####

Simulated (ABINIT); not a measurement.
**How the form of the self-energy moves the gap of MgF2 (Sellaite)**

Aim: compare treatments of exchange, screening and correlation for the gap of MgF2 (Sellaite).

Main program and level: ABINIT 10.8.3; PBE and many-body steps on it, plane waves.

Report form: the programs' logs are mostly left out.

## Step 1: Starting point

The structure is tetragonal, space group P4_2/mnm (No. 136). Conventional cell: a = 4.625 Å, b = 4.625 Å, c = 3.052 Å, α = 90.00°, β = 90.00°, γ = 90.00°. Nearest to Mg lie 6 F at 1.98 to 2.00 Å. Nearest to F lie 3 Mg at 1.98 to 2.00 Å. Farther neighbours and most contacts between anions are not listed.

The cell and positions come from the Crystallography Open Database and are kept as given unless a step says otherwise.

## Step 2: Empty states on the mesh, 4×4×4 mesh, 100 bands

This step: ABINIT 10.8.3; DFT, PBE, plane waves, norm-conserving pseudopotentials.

####

» Work order
Please output exactly the lines between the one holding "of MgF2 (Sellaite)**" and the one holding "## Step 1: Starting point" in the records above, inclusive, and nothing more.

» Written response
**How the form of the self-energy moves the gap of MgF2 (Sellaite)**

Aim: compare treatments of exchange, screening and correlation for the gap of MgF2 (Sellaite).

Main program and level: ABINIT 10.8.3; PBE and many-body steps on it, plane waves.

Report form: the programs' logs are mostly left out.

## Step 1: Starting point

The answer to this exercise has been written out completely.